**RECORDED INFORMATION:**
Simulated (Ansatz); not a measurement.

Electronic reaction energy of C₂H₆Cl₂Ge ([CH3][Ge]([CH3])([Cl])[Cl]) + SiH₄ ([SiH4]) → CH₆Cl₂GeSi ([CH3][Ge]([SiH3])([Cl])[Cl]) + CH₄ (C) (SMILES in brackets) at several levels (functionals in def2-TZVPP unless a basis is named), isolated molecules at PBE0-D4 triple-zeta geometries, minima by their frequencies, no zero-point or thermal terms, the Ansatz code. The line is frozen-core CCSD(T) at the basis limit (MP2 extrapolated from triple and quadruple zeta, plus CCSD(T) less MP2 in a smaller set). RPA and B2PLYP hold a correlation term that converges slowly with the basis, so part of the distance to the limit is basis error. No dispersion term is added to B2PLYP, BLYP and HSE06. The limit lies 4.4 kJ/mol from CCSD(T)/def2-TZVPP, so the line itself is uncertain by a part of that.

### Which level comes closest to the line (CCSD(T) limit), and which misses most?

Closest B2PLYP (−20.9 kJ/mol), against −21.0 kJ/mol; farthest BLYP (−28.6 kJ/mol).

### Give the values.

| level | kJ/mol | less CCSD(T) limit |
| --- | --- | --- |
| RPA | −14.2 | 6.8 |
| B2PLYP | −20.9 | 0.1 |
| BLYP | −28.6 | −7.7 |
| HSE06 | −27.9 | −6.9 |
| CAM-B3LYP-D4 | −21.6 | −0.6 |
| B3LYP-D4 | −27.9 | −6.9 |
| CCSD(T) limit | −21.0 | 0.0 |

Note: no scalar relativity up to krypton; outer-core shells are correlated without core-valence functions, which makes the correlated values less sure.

**ASSIGNMENT:**
Copy verbatim, from the listing above, each line from the one containing "Closest B2PLYP (−20.9" down to the one containing "limit | −21.0 | 0.0 |", inclusive.

**TASK ANSWER:**
Closest B2PLYP (−20.9 kJ/mol), against −21.0 kJ/mol; farthest BLYP (−28.6 kJ/mol).

### Give the values.

| level | kJ/mol | less CCSD(T) limit |
| --- | --- | --- |
| RPA | −14.2 | 6.8 |
| B2PLYP | −20.9 | 0.1 |
| BLYP | −28.6 | −7.7 |
| HSE06 | −27.9 | −6.9 |
| CAM-B3LYP-D4 | −21.6 | −0.6 |
| B3LYP-D4 | −27.9 | −6.9 |
| CCSD(T) limit | −21.0 | 0.0 |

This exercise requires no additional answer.